* Assignment:
Return verbatim every line from the first line of the data below to the line that contains "2.623 | −0.059 |", inclusive, and no further.

────────
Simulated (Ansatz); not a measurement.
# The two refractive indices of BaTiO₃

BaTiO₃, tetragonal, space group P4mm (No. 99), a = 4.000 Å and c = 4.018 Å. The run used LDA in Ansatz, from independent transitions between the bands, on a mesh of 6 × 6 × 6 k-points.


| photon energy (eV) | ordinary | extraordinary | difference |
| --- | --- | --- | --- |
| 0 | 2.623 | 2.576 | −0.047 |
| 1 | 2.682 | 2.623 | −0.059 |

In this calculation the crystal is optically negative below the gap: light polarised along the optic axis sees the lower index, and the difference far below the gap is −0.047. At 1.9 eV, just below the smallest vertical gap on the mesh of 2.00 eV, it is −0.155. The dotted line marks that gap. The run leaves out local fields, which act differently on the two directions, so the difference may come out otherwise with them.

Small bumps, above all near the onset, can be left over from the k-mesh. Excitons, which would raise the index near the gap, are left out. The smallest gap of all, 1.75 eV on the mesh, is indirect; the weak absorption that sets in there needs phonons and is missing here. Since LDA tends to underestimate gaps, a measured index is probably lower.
────────

* Exercise answer:
Simulated (Ansatz); not a measurement.
# The two refractive indices of BaTiO₃

BaTiO₃, tetragonal, space group P4mm (No. 99), a = 4.000 Å and c = 4.018 Å. The run used LDA in Ansatz, from independent transitions between the bands, on a mesh of 6 × 6 × 6 k-points.


| photon energy (eV) | ordinary | extraordinary | difference |
| --- | --- | --- | --- |
| 0 | 2.623 | 2.576 | −0.047 |
| 1 | 2.682 | 2.623 | −0.059 |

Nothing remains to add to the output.